Dataset records:
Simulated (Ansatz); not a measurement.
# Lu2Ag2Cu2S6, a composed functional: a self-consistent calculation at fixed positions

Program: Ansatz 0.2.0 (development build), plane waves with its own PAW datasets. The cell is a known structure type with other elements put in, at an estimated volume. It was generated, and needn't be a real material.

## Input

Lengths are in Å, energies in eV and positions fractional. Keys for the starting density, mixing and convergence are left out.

Work task:
Repeat all of the entries above exactly.

Exercise response:
Simulated (Ansatz); not a measurement.
# Lu2Ag2Cu2S6, a composed functional: a self-consistent calculation at fixed positions

Program: Ansatz 0.2.0 (development build), plane waves with its own PAW datasets. The cell is a known structure type with other elements put in, at an estimated volume. It was generated, and needn't be a real material.

## Input

Lengths are in Å, energies in eV and positions fractional. Keys for the starting density, mixing and convergence are left out.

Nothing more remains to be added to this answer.